─── DATA SECTION
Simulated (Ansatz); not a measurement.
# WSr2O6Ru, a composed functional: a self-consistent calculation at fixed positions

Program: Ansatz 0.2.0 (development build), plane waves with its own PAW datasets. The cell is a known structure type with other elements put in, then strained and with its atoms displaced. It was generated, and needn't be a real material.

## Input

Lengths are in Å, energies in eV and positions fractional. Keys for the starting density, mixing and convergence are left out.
──────

## WORK ORDER
Would you repeat each line above exactly as it stands?

## WRITTEN SOLUTION
Simulated (Ansatz); not a measurement.
# WSr2O6Ru, a composed functional: a self-consistent calculation at fixed positions

Program: Ansatz 0.2.0 (development build), plane waves with its own PAW datasets. The cell is a known structure type with other elements put in, then strained and with its atoms displaced. It was generated, and needn't be a real material.

## Input

Lengths are in Å, energies in eV and positions fractional. Keys for the starting density, mixing and convergence are left out.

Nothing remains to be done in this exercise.